Record set >>
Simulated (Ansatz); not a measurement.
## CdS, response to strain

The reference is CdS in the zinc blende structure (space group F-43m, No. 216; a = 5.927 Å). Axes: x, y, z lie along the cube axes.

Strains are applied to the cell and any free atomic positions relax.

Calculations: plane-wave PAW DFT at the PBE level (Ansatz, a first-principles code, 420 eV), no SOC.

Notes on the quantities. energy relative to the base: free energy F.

Work task >> Give back exactly the material above from its opening line to the line bearing "Calculations: plane-wave PAW".

Response >>
Simulated (Ansatz); not a measurement.
## CdS, response to strain

The reference is CdS in the zinc blende structure (space group F-43m, No. 216; a = 5.927 Å). Axes: x, y, z lie along the cube axes.

Strains are applied to the cell and any free atomic positions relax.

Calculations: plane-wave PAW DFT at the PBE level (Ansatz, a first-principles code, 420 eV), no SOC.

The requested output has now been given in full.